#### RECORDS SUPPLIED

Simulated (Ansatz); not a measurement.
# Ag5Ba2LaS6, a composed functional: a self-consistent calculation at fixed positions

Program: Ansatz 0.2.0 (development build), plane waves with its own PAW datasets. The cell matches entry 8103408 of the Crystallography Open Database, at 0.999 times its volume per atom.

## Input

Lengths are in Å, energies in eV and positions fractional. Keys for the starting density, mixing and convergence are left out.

########

WORK TASK » Each line above should be reproduced exactly, with nothing omitted.

ANSWER SPACE »
Simulated (Ansatz); not a measurement.
# Ag5Ba2LaS6, a composed functional: a self-consistent calculation at fixed positions

Program: Ansatz 0.2.0 (development build), plane waves with its own PAW datasets. The cell matches entry 8103408 of the Crystallography Open Database, at 0.999 times its volume per atom.

## Input

Lengths are in Å, energies in eV and positions fractional. Keys for the starting density, mixing and convergence are left out.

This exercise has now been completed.